MATERIAL PROVIDED:
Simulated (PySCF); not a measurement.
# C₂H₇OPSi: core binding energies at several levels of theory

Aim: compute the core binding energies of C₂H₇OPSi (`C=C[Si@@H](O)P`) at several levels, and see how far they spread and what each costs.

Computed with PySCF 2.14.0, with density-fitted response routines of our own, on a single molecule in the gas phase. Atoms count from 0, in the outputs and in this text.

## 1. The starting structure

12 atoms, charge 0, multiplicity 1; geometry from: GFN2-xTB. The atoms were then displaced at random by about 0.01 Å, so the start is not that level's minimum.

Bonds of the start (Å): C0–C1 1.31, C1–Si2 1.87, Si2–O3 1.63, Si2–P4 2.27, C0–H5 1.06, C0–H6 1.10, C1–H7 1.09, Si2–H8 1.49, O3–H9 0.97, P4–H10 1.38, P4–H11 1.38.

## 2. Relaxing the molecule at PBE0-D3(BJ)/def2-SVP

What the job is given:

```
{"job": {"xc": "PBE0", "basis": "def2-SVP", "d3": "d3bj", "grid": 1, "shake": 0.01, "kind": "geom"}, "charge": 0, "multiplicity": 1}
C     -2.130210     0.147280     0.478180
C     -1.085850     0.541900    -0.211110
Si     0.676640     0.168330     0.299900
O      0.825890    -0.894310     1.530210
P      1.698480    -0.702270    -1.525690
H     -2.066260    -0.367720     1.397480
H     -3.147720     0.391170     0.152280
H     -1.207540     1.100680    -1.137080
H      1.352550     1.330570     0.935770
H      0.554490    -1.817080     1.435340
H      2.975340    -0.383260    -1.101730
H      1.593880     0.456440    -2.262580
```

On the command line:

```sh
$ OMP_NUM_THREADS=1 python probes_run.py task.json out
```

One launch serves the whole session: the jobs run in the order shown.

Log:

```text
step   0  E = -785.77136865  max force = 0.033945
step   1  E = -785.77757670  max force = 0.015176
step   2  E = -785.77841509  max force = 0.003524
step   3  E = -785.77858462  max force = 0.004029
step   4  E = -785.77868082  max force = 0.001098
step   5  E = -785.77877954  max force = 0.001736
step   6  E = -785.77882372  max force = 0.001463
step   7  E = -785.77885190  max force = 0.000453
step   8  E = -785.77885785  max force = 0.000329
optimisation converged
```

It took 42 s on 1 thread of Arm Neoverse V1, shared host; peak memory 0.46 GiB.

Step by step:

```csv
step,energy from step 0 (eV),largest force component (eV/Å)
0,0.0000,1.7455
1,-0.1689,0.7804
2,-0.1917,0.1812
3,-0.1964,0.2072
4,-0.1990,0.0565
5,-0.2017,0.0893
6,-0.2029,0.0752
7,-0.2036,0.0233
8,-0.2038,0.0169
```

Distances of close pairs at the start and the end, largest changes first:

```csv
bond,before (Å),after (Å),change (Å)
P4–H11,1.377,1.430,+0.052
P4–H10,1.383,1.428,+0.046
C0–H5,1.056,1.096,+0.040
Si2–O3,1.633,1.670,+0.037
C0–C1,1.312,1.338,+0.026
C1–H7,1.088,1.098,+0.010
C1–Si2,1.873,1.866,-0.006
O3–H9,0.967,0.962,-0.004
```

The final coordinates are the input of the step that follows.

WORK REQUEST:
Restate the data word for word. Begin at its first line, end at the line that contains "Aim: compute the", and include both.

TASK OUTPUT:
Simulated (PySCF); not a measurement.
# C₂H₇OPSi: core binding energies at several levels of theory

Aim: compute the core binding energies of C₂H₇OPSi (`C=C[Si@@H](O)P`) at several levels, and see how far they spread and what each costs.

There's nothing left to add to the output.